» **Brief**:
Both the line with "Main program and" and the line with "A first try" in the records below must appear in the output, along with every line between them, exactly and with nothing added.

Start of Listed records

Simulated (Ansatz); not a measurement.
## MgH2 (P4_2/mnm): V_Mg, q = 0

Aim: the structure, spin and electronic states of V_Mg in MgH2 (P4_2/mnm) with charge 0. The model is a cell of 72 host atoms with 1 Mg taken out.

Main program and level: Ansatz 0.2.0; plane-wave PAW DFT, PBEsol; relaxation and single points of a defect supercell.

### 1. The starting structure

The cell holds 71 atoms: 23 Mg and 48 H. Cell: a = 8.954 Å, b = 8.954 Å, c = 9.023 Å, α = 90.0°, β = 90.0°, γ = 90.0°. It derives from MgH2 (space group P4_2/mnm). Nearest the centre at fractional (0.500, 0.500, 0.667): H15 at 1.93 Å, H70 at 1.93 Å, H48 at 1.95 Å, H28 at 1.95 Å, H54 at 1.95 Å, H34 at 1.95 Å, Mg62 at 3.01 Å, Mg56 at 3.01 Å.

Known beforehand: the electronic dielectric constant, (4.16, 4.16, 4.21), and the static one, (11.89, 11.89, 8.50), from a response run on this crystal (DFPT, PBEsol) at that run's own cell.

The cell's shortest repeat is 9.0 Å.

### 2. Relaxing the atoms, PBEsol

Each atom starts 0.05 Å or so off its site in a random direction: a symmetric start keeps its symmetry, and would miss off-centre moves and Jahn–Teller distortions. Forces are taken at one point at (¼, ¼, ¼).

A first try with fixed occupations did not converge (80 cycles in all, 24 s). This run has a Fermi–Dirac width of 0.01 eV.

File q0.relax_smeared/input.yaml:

End of Listed records

» **Answer area**:
Main program and level: Ansatz 0.2.0; plane-wave PAW DFT, PBEsol; relaxation and single points of a defect supercell.

### 1. The starting structure

The cell holds 71 atoms: 23 Mg and 48 H. Cell: a = 8.954 Å, b = 8.954 Å, c = 9.023 Å, α = 90.0°, β = 90.0°, γ = 90.0°. It derives from MgH2 (space group P4_2/mnm). Nearest the centre at fractional (0.500, 0.500, 0.667): H15 at 1.93 Å, H70 at 1.93 Å, H48 at 1.95 Å, H28 at 1.95 Å, H54 at 1.95 Å, H34 at 1.95 Å, Mg62 at 3.01 Å, Mg56 at 3.01 Å.

Known beforehand: the electronic dielectric constant, (4.16, 4.16, 4.21), and the static one, (11.89, 11.89, 8.50), from a response run on this crystal (DFPT, PBEsol) at that run's own cell.

The cell's shortest repeat is 9.0 Å.

### 2. Relaxing the atoms, PBEsol

Each atom starts 0.05 Å or so off its site in a random direction: a symmetric start keeps its symmetry, and would miss off-centre moves and Jahn–Teller distortions. Forces are taken at one point at (¼, ¼, ¼).

A first try with fixed occupations did not converge (80 cycles in all, 24 s). This run has a Fermi–Dirac width of 0.01 eV.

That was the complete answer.